All lines from the opening of the entries below through the line containing "Frames of a" must be output exactly as they appear, with no other lines.

- _RECORD EXCERPTS_
*** Begin section ***

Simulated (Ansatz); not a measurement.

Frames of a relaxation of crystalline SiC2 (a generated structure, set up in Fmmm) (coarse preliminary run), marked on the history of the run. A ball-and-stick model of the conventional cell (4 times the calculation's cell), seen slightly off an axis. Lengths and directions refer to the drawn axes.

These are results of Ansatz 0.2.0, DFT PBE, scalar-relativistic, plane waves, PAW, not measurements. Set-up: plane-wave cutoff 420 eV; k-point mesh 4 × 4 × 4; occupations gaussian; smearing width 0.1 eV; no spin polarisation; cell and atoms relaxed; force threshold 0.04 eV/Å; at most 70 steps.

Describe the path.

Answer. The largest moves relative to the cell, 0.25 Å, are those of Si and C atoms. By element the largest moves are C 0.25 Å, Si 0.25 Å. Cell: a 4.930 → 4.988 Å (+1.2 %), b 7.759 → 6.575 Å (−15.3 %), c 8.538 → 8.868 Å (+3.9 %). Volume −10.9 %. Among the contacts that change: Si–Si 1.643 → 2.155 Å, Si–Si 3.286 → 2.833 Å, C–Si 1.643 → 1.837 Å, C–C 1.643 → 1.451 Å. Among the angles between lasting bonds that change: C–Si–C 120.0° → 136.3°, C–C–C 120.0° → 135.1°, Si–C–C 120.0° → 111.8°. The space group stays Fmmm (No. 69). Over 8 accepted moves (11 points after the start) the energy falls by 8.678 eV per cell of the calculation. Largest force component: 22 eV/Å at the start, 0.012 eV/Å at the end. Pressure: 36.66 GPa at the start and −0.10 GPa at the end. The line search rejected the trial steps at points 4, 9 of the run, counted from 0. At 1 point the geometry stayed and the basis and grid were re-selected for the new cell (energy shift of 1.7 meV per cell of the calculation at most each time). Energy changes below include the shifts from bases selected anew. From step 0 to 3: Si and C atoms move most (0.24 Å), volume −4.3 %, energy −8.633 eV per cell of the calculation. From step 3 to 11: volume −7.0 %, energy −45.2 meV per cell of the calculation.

*** End section ***

- _WRITTEN ANSWER_
Simulated (Ansatz); not a measurement.

Frames of a relaxation of crystalline SiC2 (a generated structure, set up in Fmmm) (coarse preliminary run), marked on the history of the run. A ball-and-stick model of the conventional cell (4 times the calculation's cell), seen slightly off an axis. Lengths and directions refer to the drawn axes.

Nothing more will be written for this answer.